REQUIREMENT
Word for word, restate the lines of the data from the first through the one containing "# Ga2Si2O6, PBE: a", and nothing else.

Segment Open

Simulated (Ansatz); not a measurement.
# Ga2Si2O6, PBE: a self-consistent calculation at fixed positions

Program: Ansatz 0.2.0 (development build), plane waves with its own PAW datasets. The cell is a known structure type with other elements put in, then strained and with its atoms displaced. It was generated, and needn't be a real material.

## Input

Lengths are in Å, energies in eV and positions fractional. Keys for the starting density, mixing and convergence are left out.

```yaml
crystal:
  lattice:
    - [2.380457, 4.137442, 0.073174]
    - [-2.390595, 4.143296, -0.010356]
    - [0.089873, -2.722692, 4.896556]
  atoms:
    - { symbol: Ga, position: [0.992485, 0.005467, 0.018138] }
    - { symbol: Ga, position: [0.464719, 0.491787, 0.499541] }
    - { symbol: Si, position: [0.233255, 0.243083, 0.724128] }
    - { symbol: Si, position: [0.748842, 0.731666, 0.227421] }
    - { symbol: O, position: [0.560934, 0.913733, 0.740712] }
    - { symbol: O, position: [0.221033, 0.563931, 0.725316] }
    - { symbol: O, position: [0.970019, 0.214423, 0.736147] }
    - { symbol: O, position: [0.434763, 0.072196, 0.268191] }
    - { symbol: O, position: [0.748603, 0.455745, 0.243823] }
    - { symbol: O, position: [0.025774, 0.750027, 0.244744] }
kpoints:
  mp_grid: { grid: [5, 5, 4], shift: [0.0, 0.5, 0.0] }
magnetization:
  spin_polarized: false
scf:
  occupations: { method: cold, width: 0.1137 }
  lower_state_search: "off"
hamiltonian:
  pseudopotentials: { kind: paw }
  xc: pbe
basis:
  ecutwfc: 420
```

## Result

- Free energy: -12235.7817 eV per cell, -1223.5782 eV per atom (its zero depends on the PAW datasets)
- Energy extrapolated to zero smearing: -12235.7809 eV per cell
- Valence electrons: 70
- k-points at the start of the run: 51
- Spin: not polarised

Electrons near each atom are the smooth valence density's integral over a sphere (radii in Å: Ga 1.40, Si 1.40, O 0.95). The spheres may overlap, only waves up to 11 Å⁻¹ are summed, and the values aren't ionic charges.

Segment Closed

SOLUTION
Simulated (Ansatz); not a measurement.
# Ga2Si2O6, PBE: a self-consistent calculation at fixed positions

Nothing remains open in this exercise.